··········

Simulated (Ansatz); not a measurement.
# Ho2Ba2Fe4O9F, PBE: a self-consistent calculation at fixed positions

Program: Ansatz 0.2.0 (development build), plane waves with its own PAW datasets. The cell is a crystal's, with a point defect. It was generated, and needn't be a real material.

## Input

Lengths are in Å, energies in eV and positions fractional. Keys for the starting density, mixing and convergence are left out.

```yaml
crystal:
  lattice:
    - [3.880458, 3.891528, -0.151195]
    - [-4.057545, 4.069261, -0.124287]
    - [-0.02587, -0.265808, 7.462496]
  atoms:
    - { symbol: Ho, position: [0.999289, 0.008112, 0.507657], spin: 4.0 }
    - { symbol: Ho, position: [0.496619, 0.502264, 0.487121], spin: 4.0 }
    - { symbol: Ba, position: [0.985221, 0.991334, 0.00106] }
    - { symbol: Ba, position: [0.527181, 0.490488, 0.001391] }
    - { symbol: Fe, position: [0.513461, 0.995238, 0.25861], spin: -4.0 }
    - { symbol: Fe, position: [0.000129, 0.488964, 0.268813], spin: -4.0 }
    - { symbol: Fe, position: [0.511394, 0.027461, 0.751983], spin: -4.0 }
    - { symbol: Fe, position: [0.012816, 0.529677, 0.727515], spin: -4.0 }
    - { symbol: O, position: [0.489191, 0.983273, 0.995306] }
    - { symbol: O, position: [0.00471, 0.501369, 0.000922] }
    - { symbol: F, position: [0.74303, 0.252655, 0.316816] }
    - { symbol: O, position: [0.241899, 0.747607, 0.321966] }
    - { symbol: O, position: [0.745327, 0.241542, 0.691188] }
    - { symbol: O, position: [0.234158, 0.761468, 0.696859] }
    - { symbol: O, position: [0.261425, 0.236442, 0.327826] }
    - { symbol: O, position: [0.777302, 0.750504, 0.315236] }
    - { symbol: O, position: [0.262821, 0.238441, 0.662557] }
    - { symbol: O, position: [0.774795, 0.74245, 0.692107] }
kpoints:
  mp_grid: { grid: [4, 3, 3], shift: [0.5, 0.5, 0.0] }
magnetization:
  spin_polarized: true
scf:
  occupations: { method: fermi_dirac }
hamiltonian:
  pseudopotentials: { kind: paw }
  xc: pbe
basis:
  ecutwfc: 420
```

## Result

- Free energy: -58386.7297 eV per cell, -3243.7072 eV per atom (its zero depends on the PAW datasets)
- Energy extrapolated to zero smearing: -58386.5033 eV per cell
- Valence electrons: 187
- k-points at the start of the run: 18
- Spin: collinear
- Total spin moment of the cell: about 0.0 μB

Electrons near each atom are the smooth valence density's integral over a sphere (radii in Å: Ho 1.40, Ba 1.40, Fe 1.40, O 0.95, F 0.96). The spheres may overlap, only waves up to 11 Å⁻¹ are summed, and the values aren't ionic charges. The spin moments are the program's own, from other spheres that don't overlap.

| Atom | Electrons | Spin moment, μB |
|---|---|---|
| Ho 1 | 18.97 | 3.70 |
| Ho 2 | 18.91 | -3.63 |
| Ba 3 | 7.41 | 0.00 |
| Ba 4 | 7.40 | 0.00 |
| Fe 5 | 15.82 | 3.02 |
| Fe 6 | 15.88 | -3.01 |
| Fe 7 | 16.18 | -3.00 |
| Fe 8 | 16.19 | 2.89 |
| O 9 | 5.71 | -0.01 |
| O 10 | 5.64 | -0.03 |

··········

- _WORK ORDER_: Reproduce word for word the lines of the records above, beginning at the first and ending with the line where "- Total spin moment of the cell: about 0.0 μB" appears, and nothing past it.

- _TASK OUTPUT_:
Simulated (Ansatz); not a measurement.
# Ho2Ba2Fe4O9F, PBE: a self-consistent calculation at fixed positions

Program: Ansatz 0.2.0 (development build), plane waves with its own PAW datasets. The cell is a crystal's, with a point defect. It was generated, and needn't be a real material.

## Input

Lengths are in Å, energies in eV and positions fractional. Keys for the starting density, mixing and convergence are left out.

```yaml
crystal:
  lattice:
    - [3.880458, 3.891528, -0.151195]
    - [-4.057545, 4.069261, -0.124287]
    - [-0.02587, -0.265808, 7.462496]
  atoms:
    - { symbol: Ho, position: [0.999289, 0.008112, 0.507657], spin: 4.0 }
    - { symbol: Ho, position: [0.496619, 0.502264, 0.487121], spin: 4.0 }
    - { symbol: Ba, position: [0.985221, 0.991334, 0.00106] }
    - { symbol: Ba, position: [0.527181, 0.490488, 0.001391] }
    - { symbol: Fe, position: [0.513461, 0.995238, 0.25861], spin: -4.0 }
    - { symbol: Fe, position: [0.000129, 0.488964, 0.268813], spin: -4.0 }
    - { symbol: Fe, position: [0.511394, 0.027461, 0.751983], spin: -4.0 }
    - { symbol: Fe, position: [0.012816, 0.529677, 0.727515], spin: -4.0 }
    - { symbol: O, position: [0.489191, 0.983273, 0.995306] }
    - { symbol: O, position: [0.00471, 0.501369, 0.000922] }
    - { symbol: F, position: [0.74303, 0.252655, 0.316816] }
    - { symbol: O, position: [0.241899, 0.747607, 0.321966] }
    - { symbol: O, position: [0.745327, 0.241542, 0.691188] }
    - { symbol: O, position: [0.234158, 0.761468, 0.696859] }
    - { symbol: O, position: [0.261425, 0.236442, 0.327826] }
    - { symbol: O, position: [0.777302, 0.750504, 0.315236] }
    - { symbol: O, position: [0.262821, 0.238441, 0.662557] }
    - { symbol: O, position: [0.774795, 0.74245, 0.692107] }
kpoints:
  mp_grid: { grid: [4, 3, 3], shift: [0.5, 0.5, 0.0] }
magnetization:
  spin_polarized: true
scf:
  occupations: { method: fermi_dirac }
hamiltonian:
  pseudopotentials: { kind: paw }
  xc: pbe
basis:
  ecutwfc: 420
```

## Result

- Free energy: -58386.7297 eV per cell, -3243.7072 eV per atom (its zero depends on the PAW datasets)
- Energy extrapolated to zero smearing: -58386.5033 eV per cell
- Valence electrons: 187
- k-points at the start of the run: 18
- Spin: collinear
- Total spin moment of the cell: about 0.0 μB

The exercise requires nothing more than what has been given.